*Data under study*
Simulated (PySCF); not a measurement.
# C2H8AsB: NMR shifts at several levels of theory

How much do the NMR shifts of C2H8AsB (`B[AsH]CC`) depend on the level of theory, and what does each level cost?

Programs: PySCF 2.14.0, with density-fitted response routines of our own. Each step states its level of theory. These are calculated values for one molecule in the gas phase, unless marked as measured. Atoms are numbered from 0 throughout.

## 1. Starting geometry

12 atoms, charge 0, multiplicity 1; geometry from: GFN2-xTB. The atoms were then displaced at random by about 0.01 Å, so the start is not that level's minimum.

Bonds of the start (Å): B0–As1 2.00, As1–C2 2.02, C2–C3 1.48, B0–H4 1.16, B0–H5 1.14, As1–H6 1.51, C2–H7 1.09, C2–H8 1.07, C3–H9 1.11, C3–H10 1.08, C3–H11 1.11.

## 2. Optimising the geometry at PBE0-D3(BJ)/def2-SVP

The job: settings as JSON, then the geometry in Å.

*Requirement*
Retype all of the records so that every line matches the original exactly.

*Written reply*
Simulated (PySCF); not a measurement.
# C2H8AsB: NMR shifts at several levels of theory

How much do the NMR shifts of C2H8AsB (`B[AsH]CC`) depend on the level of theory, and what does each level cost?

Programs: PySCF 2.14.0, with density-fitted response routines of our own. Each step states its level of theory. These are calculated values for one molecule in the gas phase, unless marked as measured. Atoms are numbered from 0 throughout.

## 1. Starting geometry

12 atoms, charge 0, multiplicity 1; geometry from: GFN2-xTB. The atoms were then displaced at random by about 0.01 Å, so the start is not that level's minimum.

Bonds of the start (Å): B0–As1 2.00, As1–C2 2.02, C2–C3 1.48, B0–H4 1.16, B0–H5 1.14, As1–H6 1.51, C2–H7 1.09, C2–H8 1.07, C3–H9 1.11, C3–H10 1.08, C3–H11 1.11.

## 2. Optimising the geometry at PBE0-D3(BJ)/def2-SVP

The job: settings as JSON, then the geometry in Å.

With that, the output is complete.